##### Listed entries
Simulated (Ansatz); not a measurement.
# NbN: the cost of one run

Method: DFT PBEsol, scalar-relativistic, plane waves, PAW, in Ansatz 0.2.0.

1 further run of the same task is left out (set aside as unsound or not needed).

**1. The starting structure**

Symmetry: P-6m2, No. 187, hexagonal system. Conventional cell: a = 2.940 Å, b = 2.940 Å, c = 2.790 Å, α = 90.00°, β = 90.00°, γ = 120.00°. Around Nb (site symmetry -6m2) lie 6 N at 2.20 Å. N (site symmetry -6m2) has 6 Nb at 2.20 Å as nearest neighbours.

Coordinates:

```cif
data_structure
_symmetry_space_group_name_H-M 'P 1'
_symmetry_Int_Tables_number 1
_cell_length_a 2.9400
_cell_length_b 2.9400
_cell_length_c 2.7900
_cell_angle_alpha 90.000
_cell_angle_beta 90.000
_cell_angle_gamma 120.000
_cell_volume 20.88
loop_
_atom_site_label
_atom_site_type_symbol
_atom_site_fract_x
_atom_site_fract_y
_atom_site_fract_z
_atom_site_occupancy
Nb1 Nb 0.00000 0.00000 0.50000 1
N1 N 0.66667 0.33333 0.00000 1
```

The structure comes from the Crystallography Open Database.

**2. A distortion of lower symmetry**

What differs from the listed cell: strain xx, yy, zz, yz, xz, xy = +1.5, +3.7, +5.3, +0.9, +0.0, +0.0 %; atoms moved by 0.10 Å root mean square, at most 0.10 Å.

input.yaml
##########

• Work task
Once you find the line with "The structure comes" in the entries above, output it and each line after it up to and including the line with "What differs from", and nothing else.

• Expected answer
The structure comes from the Crystallography Open Database.

**2. A distortion of lower symmetry**

What differs from the listed cell: strain xx, yy, zz, yz, xz, xy = +1.5, +3.7, +5.3, +0.9, +0.0, +0.0 %; atoms moved by 0.10 Å root mean square, at most 0.10 Å.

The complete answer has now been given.